#### DATA FOR ANALYSIS:
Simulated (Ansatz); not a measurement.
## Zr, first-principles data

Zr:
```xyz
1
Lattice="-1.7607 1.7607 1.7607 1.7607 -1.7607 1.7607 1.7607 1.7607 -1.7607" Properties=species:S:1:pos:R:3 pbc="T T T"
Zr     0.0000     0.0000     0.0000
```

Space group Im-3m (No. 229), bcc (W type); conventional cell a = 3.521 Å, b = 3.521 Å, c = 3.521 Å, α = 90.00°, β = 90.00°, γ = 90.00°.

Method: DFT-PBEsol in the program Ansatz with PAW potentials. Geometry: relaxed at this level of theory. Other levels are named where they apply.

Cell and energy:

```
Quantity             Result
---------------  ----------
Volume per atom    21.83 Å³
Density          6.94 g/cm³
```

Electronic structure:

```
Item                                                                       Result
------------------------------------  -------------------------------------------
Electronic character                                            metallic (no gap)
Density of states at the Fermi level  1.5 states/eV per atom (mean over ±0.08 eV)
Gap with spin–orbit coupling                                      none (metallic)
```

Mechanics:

#### WORK REQUEST:
Copy the data once more. Leave nothing out.

#### EXERCISE SOLUTION:
Simulated (Ansatz); not a measurement.
## Zr, first-principles data

Zr:
```xyz
1
Lattice="-1.7607 1.7607 1.7607 1.7607 -1.7607 1.7607 1.7607 1.7607 -1.7607" Properties=species:S:1:pos:R:3 pbc="T T T"
Zr     0.0000     0.0000     0.0000
```

Space group Im-3m (No. 229), bcc (W type); conventional cell a = 3.521 Å, b = 3.521 Å, c = 3.521 Å, α = 90.00°, β = 90.00°, γ = 90.00°.

Method: DFT-PBEsol in the program Ansatz with PAW potentials. Geometry: relaxed at this level of theory. Other levels are named where they apply.

Cell and energy:

```
Quantity             Result
---------------  ----------
Volume per atom    21.83 Å³
Density          6.94 g/cm³
```

Electronic structure:

```
Item                                                                       Result
------------------------------------  -------------------------------------------
Electronic character                                            metallic (no gap)
Density of states at the Fermi level  1.5 states/eV per atom (mean over ±0.08 eV)
Gap with spin–orbit coupling                                      none (metallic)
```

Mechanics:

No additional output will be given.